# [Record excerpts]
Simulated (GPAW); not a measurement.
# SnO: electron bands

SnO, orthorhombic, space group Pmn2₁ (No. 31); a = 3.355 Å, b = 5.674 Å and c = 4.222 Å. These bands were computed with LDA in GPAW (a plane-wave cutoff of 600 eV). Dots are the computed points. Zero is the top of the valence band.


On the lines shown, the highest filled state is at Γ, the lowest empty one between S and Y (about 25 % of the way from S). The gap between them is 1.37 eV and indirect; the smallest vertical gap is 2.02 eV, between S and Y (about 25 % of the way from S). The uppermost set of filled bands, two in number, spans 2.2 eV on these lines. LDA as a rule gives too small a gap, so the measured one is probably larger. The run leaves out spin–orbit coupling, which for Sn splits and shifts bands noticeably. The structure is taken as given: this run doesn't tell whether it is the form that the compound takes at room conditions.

# [Work request]
Output the records in full, keeping them exactly as they are.

# [Answer space]
Simulated (GPAW); not a measurement.
# SnO: electron bands

SnO, orthorhombic, space group Pmn2₁ (No. 31); a = 3.355 Å, b = 5.674 Å and c = 4.222 Å. These bands were computed with LDA in GPAW (a plane-wave cutoff of 600 eV). Dots are the computed points. Zero is the top of the valence band.


On the lines shown, the highest filled state is at Γ, the lowest empty one between S and Y (about 25 % of the way from S). The gap between them is 1.37 eV and indirect; the smallest vertical gap is 2.02 eV, between S and Y (about 25 % of the way from S). The uppermost set of filled bands, two in number, spans 2.2 eV on these lines. LDA as a rule gives too small a gap, so the measured one is probably larger. The run leaves out spin–orbit coupling, which for Sn splits and shifts bands noticeably. The structure is taken as given: this run doesn't tell whether it is the form that the compound takes at room conditions.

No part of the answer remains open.